-------- Exercise data --------
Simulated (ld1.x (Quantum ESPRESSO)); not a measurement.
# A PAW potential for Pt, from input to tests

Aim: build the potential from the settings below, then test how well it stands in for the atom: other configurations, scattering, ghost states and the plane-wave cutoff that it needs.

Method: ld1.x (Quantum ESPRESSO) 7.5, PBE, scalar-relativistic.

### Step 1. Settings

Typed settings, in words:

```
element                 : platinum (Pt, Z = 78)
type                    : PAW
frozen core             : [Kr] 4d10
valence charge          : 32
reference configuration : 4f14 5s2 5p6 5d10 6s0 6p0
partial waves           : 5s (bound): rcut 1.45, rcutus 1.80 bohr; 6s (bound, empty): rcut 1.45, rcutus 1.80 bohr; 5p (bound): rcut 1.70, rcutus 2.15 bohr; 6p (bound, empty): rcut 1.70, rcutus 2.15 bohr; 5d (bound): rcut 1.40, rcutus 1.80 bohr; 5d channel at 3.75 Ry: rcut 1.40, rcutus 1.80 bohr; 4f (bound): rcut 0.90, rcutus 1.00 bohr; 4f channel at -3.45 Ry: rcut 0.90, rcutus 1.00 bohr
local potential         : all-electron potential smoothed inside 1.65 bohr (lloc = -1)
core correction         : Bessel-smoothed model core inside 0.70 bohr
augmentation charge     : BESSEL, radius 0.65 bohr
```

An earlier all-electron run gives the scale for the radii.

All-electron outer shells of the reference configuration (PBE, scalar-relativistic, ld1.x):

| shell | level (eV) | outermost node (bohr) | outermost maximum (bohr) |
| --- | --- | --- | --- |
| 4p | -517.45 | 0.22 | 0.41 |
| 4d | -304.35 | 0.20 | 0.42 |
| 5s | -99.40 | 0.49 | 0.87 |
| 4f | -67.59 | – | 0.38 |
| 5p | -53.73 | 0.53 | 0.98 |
--------

Exercise:
Quote the data above verbatim from its first line to the line that includes "# A PAW potential for Pt, from input to tests", with both boundary lines retained.

Response area:
Simulated (ld1.x (Quantum ESPRESSO)); not a measurement.
# A PAW potential for Pt, from input to tests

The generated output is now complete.